- Extracted material
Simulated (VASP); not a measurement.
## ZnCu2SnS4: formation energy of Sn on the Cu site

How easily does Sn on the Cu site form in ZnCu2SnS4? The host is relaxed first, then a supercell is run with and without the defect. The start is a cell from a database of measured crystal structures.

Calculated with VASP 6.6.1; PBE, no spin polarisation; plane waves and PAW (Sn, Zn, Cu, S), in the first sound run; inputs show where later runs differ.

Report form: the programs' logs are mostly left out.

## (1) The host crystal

- Work order
Give back all of the records exactly as they were provided above.

- Response box
Simulated (VASP); not a measurement.
## ZnCu2SnS4: formation energy of Sn on the Cu site

How easily does Sn on the Cu site form in ZnCu2SnS4? The host is relaxed first, then a supercell is run with and without the defect. The start is a cell from a database of measured crystal structures.

Calculated with VASP 6.6.1; PBE, no spin polarisation; plane waves and PAW (Sn, Zn, Cu, S), in the first sound run; inputs show where later runs differ.

Report form: the programs' logs are mostly left out.

## (1) The host crystal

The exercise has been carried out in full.